## Required action
For this exercise, repeat the listing below from its first line through the line containing "along the normal**", exactly as written.

## Data for review
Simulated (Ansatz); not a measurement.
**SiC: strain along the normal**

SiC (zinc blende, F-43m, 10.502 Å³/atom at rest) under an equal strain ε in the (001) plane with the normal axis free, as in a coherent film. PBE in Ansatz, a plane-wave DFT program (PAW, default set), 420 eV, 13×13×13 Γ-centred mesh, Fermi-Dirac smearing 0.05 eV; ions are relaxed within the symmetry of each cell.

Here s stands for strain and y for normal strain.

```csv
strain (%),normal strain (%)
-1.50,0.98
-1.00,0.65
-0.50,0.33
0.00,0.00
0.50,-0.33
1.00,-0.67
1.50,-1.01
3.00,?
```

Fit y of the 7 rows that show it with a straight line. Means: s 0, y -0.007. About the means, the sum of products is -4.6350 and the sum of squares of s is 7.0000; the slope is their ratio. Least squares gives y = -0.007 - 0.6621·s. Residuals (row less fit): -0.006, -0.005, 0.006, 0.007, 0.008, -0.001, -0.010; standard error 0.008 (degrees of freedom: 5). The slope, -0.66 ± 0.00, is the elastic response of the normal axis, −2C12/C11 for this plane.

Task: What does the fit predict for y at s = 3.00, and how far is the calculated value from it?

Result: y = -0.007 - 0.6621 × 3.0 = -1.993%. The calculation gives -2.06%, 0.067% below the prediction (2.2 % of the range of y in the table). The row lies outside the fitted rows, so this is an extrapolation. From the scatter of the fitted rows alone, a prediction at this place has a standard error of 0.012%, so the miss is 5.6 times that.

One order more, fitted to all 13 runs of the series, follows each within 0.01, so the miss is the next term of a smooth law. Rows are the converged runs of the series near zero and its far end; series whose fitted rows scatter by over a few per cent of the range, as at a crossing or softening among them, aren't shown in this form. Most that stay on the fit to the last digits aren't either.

## Task output
Simulated (Ansatz); not a measurement.
**SiC: strain along the normal**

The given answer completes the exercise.